Once you have read the listing, print all of it word for word.

--- INFORMATION Enclosed Below ---

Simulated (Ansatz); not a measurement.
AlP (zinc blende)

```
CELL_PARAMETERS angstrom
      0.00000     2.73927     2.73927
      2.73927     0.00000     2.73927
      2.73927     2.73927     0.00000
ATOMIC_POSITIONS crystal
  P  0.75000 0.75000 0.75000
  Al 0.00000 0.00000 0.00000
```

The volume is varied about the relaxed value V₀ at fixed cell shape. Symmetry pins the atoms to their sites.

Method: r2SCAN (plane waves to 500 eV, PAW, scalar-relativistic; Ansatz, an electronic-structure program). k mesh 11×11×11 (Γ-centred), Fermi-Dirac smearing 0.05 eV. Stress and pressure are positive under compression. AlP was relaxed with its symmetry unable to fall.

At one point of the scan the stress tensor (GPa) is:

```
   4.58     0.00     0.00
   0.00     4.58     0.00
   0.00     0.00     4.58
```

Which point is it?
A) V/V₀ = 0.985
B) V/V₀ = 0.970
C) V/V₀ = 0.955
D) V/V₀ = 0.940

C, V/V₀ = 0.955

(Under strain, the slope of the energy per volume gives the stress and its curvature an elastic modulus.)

--- End of Enclosed INFORMATION ---

> [RESPONSE AREA]
Simulated (Ansatz); not a measurement.
AlP (zinc blende)

```
CELL_PARAMETERS angstrom
      0.00000     2.73927     2.73927
      2.73927     0.00000     2.73927
      2.73927     2.73927     0.00000
ATOMIC_POSITIONS crystal
  P  0.75000 0.75000 0.75000
  Al 0.00000 0.00000 0.00000
```

The volume is varied about the relaxed value V₀ at fixed cell shape. Symmetry pins the atoms to their sites.

Method: r2SCAN (plane waves to 500 eV, PAW, scalar-relativistic; Ansatz, an electronic-structure program). k mesh 11×11×11 (Γ-centred), Fermi-Dirac smearing 0.05 eV. Stress and pressure are positive under compression. AlP was relaxed with its symmetry unable to fall.

At one point of the scan the stress tensor (GPa) is:

```
   4.58     0.00     0.00
   0.00     4.58     0.00
   0.00     0.00     4.58
```

Which point is it?
A) V/V₀ = 0.985
B) V/V₀ = 0.970
C) V/V₀ = 0.955
D) V/V₀ = 0.940

C, V/V₀ = 0.955

(Under strain, the slope of the energy per volume gives the stress and its curvature an elastic modulus.)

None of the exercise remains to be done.